**Exercise**
Word for word, restate all of the entries.

**Records shown**
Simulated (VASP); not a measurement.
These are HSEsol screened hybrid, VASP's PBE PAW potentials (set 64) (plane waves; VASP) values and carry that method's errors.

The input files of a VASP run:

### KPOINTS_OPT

**Written solution**
Simulated (VASP); not a measurement.
These are HSEsol screened hybrid, VASP's PBE PAW potentials (set 64) (plane waves; VASP) values and carry that method's errors.

The input files of a VASP run:

### KPOINTS_OPT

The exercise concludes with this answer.